◆ TASK ITEM
Both the line below containing "The calculation used" and the line containing "Answer: 140 meV/atom, with", along with every line between them, should be repeated exactly; no other line belongs in the answer.

** GIVEN DATA follows **

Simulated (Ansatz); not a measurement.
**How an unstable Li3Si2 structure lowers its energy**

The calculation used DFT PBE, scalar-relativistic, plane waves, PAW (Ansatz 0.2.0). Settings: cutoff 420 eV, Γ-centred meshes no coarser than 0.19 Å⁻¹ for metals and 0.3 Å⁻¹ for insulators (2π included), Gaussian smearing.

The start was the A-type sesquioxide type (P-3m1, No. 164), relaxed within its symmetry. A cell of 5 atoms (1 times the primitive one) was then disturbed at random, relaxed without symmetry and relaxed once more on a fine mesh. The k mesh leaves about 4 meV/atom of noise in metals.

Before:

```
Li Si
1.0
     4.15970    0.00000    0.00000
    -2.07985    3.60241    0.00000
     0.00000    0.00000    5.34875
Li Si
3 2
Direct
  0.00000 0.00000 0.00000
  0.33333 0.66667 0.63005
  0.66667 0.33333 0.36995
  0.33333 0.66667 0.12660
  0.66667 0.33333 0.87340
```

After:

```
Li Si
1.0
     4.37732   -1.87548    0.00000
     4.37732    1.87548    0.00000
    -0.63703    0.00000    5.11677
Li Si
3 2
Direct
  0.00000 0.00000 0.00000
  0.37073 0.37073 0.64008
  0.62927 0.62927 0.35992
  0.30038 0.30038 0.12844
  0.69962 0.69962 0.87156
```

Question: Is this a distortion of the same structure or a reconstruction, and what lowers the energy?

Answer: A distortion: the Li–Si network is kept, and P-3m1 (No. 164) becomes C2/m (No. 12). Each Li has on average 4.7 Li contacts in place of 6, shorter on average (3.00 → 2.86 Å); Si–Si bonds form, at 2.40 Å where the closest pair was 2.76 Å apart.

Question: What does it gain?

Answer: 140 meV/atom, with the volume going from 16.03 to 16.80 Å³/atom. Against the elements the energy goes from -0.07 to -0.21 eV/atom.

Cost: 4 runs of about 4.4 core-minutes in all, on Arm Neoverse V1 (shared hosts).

** End of GIVEN DATA **

◆ ANSWER SPACE
The calculation used DFT PBE, scalar-relativistic, plane waves, PAW (Ansatz 0.2.0). Settings: cutoff 420 eV, Γ-centred meshes no coarser than 0.19 Å⁻¹ for metals and 0.3 Å⁻¹ for insulators (2π included), Gaussian smearing.

The start was the A-type sesquioxide type (P-3m1, No. 164), relaxed within its symmetry. A cell of 5 atoms (1 times the primitive one) was then disturbed at random, relaxed without symmetry and relaxed once more on a fine mesh. The k mesh leaves about 4 meV/atom of noise in metals.

Before:

```
Li Si
1.0
     4.15970    0.00000    0.00000
    -2.07985    3.60241    0.00000
     0.00000    0.00000    5.34875
Li Si
3 2
Direct
  0.00000 0.00000 0.00000
  0.33333 0.66667 0.63005
  0.66667 0.33333 0.36995
  0.33333 0.66667 0.12660
  0.66667 0.33333 0.87340
```

After:

```
Li Si
1.0
     4.37732   -1.87548    0.00000
     4.37732    1.87548    0.00000
    -0.63703    0.00000    5.11677
Li Si
3 2
Direct
  0.00000 0.00000 0.00000
  0.37073 0.37073 0.64008
  0.62927 0.62927 0.35992
  0.30038 0.30038 0.12844
  0.69962 0.69962 0.87156
```

Question: Is this a distortion of the same structure or a reconstruction, and what lowers the energy?

Answer: A distortion: the Li–Si network is kept, and P-3m1 (No. 164) becomes C2/m (No. 12). Each Li has on average 4.7 Li contacts in place of 6, shorter on average (3.00 → 2.86 Å); Si–Si bonds form, at 2.40 Å where the closest pair was 2.76 Å apart.

Question: What does it gain?

Answer: 140 meV/atom, with the volume going from 16.03 to 16.80 Å³/atom. Against the elements the energy goes from -0.07 to -0.21 eV/atom.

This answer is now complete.